§ Brief: Would you set down each line of the data below exactly?

§ Data supplied:
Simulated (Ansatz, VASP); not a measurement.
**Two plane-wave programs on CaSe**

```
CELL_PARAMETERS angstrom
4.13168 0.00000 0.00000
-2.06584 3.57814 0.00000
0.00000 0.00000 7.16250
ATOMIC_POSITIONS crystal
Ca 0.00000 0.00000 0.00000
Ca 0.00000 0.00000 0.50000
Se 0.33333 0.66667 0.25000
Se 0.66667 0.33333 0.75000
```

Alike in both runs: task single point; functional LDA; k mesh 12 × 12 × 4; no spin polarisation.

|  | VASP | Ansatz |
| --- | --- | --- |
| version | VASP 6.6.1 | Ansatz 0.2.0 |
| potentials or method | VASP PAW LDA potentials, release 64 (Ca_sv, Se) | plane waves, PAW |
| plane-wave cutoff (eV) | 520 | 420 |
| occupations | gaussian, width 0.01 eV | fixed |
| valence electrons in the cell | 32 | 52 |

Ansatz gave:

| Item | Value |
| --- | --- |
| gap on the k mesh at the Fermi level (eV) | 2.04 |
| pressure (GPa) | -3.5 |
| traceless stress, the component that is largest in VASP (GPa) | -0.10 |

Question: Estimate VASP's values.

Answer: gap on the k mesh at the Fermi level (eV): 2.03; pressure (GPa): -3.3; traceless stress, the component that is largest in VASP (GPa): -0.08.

§ Answer section:
Simulated (Ansatz, VASP); not a measurement.
**Two plane-wave programs on CaSe**

```
CELL_PARAMETERS angstrom
4.13168 0.00000 0.00000
-2.06584 3.57814 0.00000
0.00000 0.00000 7.16250
ATOMIC_POSITIONS crystal
Ca 0.00000 0.00000 0.00000
Ca 0.00000 0.00000 0.50000
Se 0.33333 0.66667 0.25000
Se 0.66667 0.33333 0.75000
```

Alike in both runs: task single point; functional LDA; k mesh 12 × 12 × 4; no spin polarisation.

|  | VASP | Ansatz |
| --- | --- | --- |
| version | VASP 6.6.1 | Ansatz 0.2.0 |
| potentials or method | VASP PAW LDA potentials, release 64 (Ca_sv, Se) | plane waves, PAW |
| plane-wave cutoff (eV) | 520 | 420 |
| occupations | gaussian, width 0.01 eV | fixed |
| valence electrons in the cell | 32 | 52 |

Ansatz gave:

| Item | Value |
| --- | --- |
| gap on the k mesh at the Fermi level (eV) | 2.04 |
| pressure (GPa) | -3.5 |
| traceless stress, the component that is largest in VASP (GPa) | -0.10 |

Question: Estimate VASP's values.

Answer: gap on the k mesh at the Fermi level (eV): 2.03; pressure (GPa): -3.3; traceless stress, the component that is largest in VASP (GPa): -0.08.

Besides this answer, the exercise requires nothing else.